→ **Material shown**:
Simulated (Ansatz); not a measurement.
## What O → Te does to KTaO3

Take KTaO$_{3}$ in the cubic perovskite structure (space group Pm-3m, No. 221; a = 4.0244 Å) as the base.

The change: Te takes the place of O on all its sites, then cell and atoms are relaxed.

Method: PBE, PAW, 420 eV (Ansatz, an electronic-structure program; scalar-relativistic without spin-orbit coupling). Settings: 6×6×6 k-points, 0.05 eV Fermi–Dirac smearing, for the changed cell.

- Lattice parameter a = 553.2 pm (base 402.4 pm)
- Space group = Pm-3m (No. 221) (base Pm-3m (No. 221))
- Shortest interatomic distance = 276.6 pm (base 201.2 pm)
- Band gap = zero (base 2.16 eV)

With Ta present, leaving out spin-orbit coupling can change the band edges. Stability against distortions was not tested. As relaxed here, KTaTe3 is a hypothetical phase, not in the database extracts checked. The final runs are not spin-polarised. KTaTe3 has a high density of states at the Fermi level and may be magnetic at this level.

→ **Work task**: Restate all entries above verbatim.

→ **Written response**:
Simulated (Ansatz); not a measurement.
## What O → Te does to KTaO3

Take KTaO$_{3}$ in the cubic perovskite structure (space group Pm-3m, No. 221; a = 4.0244 Å) as the base.

The change: Te takes the place of O on all its sites, then cell and atoms are relaxed.

Method: PBE, PAW, 420 eV (Ansatz, an electronic-structure program; scalar-relativistic without spin-orbit coupling). Settings: 6×6×6 k-points, 0.05 eV Fermi–Dirac smearing, for the changed cell.

- Lattice parameter a = 553.2 pm (base 402.4 pm)
- Space group = Pm-3m (No. 221) (base Pm-3m (No. 221))
- Shortest interatomic distance = 276.6 pm (base 201.2 pm)
- Band gap = zero (base 2.16 eV)

With Ta present, leaving out spin-orbit coupling can change the band edges. Stability against distortions was not tested. As relaxed here, KTaTe3 is a hypothetical phase, not in the database extracts checked. The final runs are not spin-polarised. KTaTe3 has a high density of states at the Fermi level and may be magnetic at this level.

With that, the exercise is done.